▶ [Data]
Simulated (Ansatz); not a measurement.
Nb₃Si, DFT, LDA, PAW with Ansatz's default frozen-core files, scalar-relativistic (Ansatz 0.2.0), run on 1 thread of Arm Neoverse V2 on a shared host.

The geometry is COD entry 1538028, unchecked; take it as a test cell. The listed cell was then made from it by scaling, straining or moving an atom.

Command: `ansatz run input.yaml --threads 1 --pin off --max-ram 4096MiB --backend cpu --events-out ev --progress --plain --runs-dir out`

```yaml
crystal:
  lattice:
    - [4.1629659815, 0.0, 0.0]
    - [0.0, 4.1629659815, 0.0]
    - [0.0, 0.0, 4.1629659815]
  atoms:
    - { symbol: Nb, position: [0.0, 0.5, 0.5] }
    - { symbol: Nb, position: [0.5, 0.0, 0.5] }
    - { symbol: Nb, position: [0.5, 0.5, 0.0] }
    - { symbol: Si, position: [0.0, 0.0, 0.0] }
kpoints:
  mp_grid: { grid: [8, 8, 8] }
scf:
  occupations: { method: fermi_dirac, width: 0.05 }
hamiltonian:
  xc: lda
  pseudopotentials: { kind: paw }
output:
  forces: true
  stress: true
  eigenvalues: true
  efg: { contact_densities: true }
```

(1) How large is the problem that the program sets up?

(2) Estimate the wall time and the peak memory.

▶ [Assigned task] The answer is the lines above between the line holding "The geometry is" and the line holding "(1) How large", inclusive, each written out exactly, and no others.

▶ [Written reply]
The geometry is COD entry 1538028, unchecked; take it as a test cell. The listed cell was then made from it by scaling, straining or moving an atom.

Command: `ansatz run input.yaml --threads 1 --pin off --max-ram 4096MiB --backend cpu --events-out ev --progress --plain --runs-dir out`

```yaml
crystal:
  lattice:
    - [4.1629659815, 0.0, 0.0]
    - [0.0, 4.1629659815, 0.0]
    - [0.0, 0.0, 4.1629659815]
  atoms:
    - { symbol: Nb, position: [0.0, 0.5, 0.5] }
    - { symbol: Nb, position: [0.5, 0.0, 0.5] }
    - { symbol: Nb, position: [0.5, 0.5, 0.0] }
    - { symbol: Si, position: [0.0, 0.0, 0.0] }
kpoints:
  mp_grid: { grid: [8, 8, 8] }
scf:
  occupations: { method: fermi_dirac, width: 0.05 }
hamiltonian:
  xc: lda
  pseudopotentials: { kind: paw }
output:
  forces: true
  stress: true
  eigenvalues: true
  efg: { contact_densities: true }
```

(1) How large is the problem that the program sets up?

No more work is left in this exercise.